+===+
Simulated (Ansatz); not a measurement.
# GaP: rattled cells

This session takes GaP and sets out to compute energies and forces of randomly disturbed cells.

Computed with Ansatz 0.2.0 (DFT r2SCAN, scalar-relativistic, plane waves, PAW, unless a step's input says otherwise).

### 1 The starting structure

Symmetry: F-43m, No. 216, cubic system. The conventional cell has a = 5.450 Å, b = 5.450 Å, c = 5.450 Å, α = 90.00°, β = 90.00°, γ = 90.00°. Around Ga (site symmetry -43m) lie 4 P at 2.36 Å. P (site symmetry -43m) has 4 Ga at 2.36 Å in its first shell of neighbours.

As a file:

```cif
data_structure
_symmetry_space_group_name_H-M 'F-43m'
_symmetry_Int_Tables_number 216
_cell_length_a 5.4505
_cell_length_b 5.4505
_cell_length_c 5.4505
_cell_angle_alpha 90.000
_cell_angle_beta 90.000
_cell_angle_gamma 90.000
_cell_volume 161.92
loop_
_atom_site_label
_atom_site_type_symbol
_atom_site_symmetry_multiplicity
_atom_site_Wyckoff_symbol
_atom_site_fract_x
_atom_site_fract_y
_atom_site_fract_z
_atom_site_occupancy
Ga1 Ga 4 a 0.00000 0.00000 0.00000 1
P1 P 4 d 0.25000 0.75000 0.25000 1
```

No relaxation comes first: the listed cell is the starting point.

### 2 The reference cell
+===+

All of the records go in your answer, copied exactly.

WRITTEN ANSWER>
Simulated (Ansatz); not a measurement.
# GaP: rattled cells

This session takes GaP and sets out to compute energies and forces of randomly disturbed cells.

Computed with Ansatz 0.2.0 (DFT r2SCAN, scalar-relativistic, plane waves, PAW, unless a step's input says otherwise).

### 1 The starting structure

Symmetry: F-43m, No. 216, cubic system. The conventional cell has a = 5.450 Å, b = 5.450 Å, c = 5.450 Å, α = 90.00°, β = 90.00°, γ = 90.00°. Around Ga (site symmetry -43m) lie 4 P at 2.36 Å. P (site symmetry -43m) has 4 Ga at 2.36 Å in its first shell of neighbours.

As a file:

```cif
data_structure
_symmetry_space_group_name_H-M 'F-43m'
_symmetry_Int_Tables_number 216
_cell_length_a 5.4505
_cell_length_b 5.4505
_cell_length_c 5.4505
_cell_angle_alpha 90.000
_cell_angle_beta 90.000
_cell_angle_gamma 90.000
_cell_volume 161.92
loop_
_atom_site_label
_atom_site_type_symbol
_atom_site_symmetry_multiplicity
_atom_site_Wyckoff_symbol
_atom_site_fract_x
_atom_site_fract_y
_atom_site_fract_z
_atom_site_occupancy
Ga1 Ga 4 a 0.00000 0.00000 0.00000 1
P1 P 4 d 0.25000 0.75000 0.25000 1
```

No relaxation comes first: the listed cell is the starting point.

### 2 The reference cell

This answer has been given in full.